# Assigned task:
Lines in the listing under this task are to be copied exactly.

# Given records:
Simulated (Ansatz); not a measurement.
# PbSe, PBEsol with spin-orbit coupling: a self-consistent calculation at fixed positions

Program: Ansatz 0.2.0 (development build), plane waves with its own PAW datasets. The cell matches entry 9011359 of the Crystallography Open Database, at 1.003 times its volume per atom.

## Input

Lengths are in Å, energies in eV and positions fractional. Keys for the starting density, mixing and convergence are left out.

# Response box:
Simulated (Ansatz); not a measurement.
# PbSe, PBEsol with spin-orbit coupling: a self-consistent calculation at fixed positions

Program: Ansatz 0.2.0 (development build), plane waves with its own PAW datasets. The cell matches entry 9011359 of the Crystallography Open Database, at 1.003 times its volume per atom.

## Input

Lengths are in Å, energies in eV and positions fractional. Keys for the starting density, mixing and convergence are left out.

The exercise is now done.